Requirement —
From the opening line of the records through the line bearing "H26 | 29.54 |", set down every line exactly.

Entries shown —
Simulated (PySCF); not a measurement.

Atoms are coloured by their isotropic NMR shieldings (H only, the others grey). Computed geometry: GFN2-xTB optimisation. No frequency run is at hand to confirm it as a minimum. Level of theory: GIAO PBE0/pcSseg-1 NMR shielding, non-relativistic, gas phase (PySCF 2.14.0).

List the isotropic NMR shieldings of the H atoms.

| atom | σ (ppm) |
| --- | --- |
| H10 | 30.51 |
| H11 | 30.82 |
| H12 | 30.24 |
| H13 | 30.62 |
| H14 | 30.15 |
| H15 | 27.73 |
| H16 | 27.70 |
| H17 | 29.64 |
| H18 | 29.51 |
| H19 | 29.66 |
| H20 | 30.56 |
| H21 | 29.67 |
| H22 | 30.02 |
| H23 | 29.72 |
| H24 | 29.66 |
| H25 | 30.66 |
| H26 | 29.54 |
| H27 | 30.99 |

Exercise output —
Simulated (PySCF); not a measurement.

Atoms are coloured by their isotropic NMR shieldings (H only, the others grey). Computed geometry: GFN2-xTB optimisation. No frequency run is at hand to confirm it as a minimum. Level of theory: GIAO PBE0/pcSseg-1 NMR shielding, non-relativistic, gas phase (PySCF 2.14.0).

List the isotropic NMR shieldings of the H atoms.

| atom | σ (ppm) |
| --- | --- |
| H10 | 30.51 |
| H11 | 30.82 |
| H12 | 30.24 |
| H13 | 30.62 |
| H14 | 30.15 |
| H15 | 27.73 |
| H16 | 27.70 |
| H17 | 29.64 |
| H18 | 29.51 |
| H19 | 29.66 |
| H20 | 30.56 |
| H21 | 29.67 |
| H22 | 30.02 |
| H23 | 29.72 |
| H24 | 29.66 |
| H25 | 30.66 |
| H26 | 29.54 |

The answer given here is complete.